(EXERCISE)
Copy all of the data that follows without altering a word.

──────────

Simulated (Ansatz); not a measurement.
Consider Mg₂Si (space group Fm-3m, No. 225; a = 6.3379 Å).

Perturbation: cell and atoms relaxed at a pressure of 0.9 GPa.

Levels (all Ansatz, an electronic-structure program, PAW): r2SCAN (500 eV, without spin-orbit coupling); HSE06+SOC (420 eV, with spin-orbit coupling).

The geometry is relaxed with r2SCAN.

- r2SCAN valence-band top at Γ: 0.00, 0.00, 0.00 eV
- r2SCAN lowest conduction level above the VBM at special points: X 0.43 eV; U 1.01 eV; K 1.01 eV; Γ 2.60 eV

──────────

(REPLY)
Simulated (Ansatz); not a measurement.
Consider Mg₂Si (space group Fm-3m, No. 225; a = 6.3379 Å).

Perturbation: cell and atoms relaxed at a pressure of 0.9 GPa.

Levels (all Ansatz, an electronic-structure program, PAW): r2SCAN (500 eV, without spin-orbit coupling); HSE06+SOC (420 eV, with spin-orbit coupling).

The geometry is relaxed with r2SCAN.

- r2SCAN valence-band top at Γ: 0.00, 0.00, 0.00 eV
- r2SCAN lowest conduction level above the VBM at special points: X 0.43 eV; U 1.01 eV; K 1.01 eV; Γ 2.60 eV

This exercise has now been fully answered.